-- Task item --
The entries below need to be transcribed verbatim.

-- Extracted information --
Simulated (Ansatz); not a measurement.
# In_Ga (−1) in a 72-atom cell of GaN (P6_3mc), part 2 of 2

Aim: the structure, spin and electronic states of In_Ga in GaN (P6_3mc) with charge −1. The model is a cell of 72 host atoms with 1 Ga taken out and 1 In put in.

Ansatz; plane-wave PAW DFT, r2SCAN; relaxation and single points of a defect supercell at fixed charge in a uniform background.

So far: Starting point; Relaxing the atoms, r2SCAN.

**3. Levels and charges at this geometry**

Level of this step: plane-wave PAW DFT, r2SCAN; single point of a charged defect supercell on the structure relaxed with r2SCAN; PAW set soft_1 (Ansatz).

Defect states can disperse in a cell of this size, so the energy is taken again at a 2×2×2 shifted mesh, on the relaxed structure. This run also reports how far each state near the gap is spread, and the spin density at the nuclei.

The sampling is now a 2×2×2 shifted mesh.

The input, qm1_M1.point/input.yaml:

-- Worked solution --
Simulated (Ansatz); not a measurement.
# In_Ga (−1) in a 72-atom cell of GaN (P6_3mc), part 2 of 2

Aim: the structure, spin and electronic states of In_Ga in GaN (P6_3mc) with charge −1. The model is a cell of 72 host atoms with 1 Ga taken out and 1 In put in.

Ansatz; plane-wave PAW DFT, r2SCAN; relaxation and single points of a defect supercell at fixed charge in a uniform background.

So far: Starting point; Relaxing the atoms, r2SCAN.

**3. Levels and charges at this geometry**

Level of this step: plane-wave PAW DFT, r2SCAN; single point of a charged defect supercell on the structure relaxed with r2SCAN; PAW set soft_1 (Ansatz).

Defect states can disperse in a cell of this size, so the energy is taken again at a 2×2×2 shifted mesh, on the relaxed structure. This run also reports how far each state near the gap is spread, and the spin density at the nuclei.

The sampling is now a 2×2×2 shifted mesh.

The input, qm1_M1.point/input.yaml:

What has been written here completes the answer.